^^^^^^^^

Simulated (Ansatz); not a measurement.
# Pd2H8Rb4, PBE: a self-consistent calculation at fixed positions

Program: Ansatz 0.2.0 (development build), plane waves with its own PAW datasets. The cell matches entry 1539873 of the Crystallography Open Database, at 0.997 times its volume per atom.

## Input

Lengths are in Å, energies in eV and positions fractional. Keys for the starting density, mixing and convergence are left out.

^^^^^^^^

_Required action_
Exact copies of every record above are required.

_Exercise result_
Simulated (Ansatz); not a measurement.
# Pd2H8Rb4, PBE: a self-consistent calculation at fixed positions

Program: Ansatz 0.2.0 (development build), plane waves with its own PAW datasets. The cell matches entry 1539873 of the Crystallography Open Database, at 0.997 times its volume per atom.

## Input

Lengths are in Å, energies in eV and positions fractional. Keys for the starting density, mixing and convergence are left out.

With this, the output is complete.